§ **Work task**: Of the lines below, write out exactly those from the line with "# Al3Cu9N in VASP: single point with PBE" through the line with "## Step 1: The cell of the first run", both included, and skip the rest.

§ **Available data**:
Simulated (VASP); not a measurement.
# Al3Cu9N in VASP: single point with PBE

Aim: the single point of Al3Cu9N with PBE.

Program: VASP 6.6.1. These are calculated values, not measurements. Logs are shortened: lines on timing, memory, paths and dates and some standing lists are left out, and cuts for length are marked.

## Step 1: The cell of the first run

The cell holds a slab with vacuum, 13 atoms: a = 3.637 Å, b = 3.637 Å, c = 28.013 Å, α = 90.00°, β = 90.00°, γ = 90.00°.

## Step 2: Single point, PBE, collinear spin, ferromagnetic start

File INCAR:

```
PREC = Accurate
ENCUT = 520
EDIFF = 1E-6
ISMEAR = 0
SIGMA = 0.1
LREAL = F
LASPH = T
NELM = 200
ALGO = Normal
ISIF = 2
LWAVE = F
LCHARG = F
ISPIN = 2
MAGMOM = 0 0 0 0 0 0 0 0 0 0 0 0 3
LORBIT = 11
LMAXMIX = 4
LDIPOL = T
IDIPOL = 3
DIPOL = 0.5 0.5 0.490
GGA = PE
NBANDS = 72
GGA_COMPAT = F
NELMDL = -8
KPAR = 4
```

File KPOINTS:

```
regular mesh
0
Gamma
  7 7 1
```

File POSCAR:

§ **Answer space**:
# Al3Cu9N in VASP: single point with PBE

Aim: the single point of Al3Cu9N with PBE.

Program: VASP 6.6.1. These are calculated values, not measurements. Logs are shortened: lines on timing, memory, paths and dates and some standing lists are left out, and cuts for length are marked.

## Step 1: The cell of the first run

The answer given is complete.